> Activity
Would you please output the records exactly as they appear below?

> Data extract
□ □ □ □

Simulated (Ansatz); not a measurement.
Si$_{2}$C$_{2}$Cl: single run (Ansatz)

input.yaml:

□ □ □ □

> Task output
Simulated (Ansatz); not a measurement.
Si$_{2}$C$_{2}$Cl: single run (Ansatz)

input.yaml:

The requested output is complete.